▸ **GIVEN DATA**:
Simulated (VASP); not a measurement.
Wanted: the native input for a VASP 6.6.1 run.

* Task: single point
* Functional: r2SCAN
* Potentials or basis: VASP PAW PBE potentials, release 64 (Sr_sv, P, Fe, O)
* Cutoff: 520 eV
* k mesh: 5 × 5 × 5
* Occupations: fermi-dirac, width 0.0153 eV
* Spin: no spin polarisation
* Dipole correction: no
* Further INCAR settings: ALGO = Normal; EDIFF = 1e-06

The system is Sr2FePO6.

▸ **BRIEF**:
Would you print exactly and only the lines of the material above that run from the line with "mesh: 5 × 5 × 5" through the line with "EDIFF = 1e-06", both included?

▸ **TASK OUTPUT**:
* k mesh: 5 × 5 × 5
* Occupations: fermi-dirac, width 0.0153 eV
* Spin: no spin polarisation
* Dipole correction: no
* Further INCAR settings: ALGO = Normal; EDIFF = 1e-06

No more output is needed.